## INPUT DATA
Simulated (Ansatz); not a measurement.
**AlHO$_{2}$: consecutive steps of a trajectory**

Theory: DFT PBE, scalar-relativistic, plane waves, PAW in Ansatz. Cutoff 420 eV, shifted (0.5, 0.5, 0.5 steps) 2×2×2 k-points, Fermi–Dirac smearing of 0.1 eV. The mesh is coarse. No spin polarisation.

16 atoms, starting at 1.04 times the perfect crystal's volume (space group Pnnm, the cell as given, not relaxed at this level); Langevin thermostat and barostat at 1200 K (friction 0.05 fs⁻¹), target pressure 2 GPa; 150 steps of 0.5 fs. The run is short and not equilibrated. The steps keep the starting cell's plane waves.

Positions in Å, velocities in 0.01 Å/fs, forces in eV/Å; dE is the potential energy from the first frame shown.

## TASK ITEM
A complete and exact repetition of the entries is required.

## RESPONSE
Simulated (Ansatz); not a measurement.
**AlHO$_{2}$: consecutive steps of a trajectory**

Theory: DFT PBE, scalar-relativistic, plane waves, PAW in Ansatz. Cutoff 420 eV, shifted (0.5, 0.5, 0.5 steps) 2×2×2 k-points, Fermi–Dirac smearing of 0.1 eV. The mesh is coarse. No spin polarisation.

16 atoms, starting at 1.04 times the perfect crystal's volume (space group Pnnm, the cell as given, not relaxed at this level); Langevin thermostat and barostat at 1200 K (friction 0.05 fs⁻¹), target pressure 2 GPa; 150 steps of 0.5 fs. The run is short and not equilibrated. The steps keep the starting cell's plane waves.

Positions in Å, velocities in 0.01 Å/fs, forces in eV/Å; dE is the potential energy from the first frame shown.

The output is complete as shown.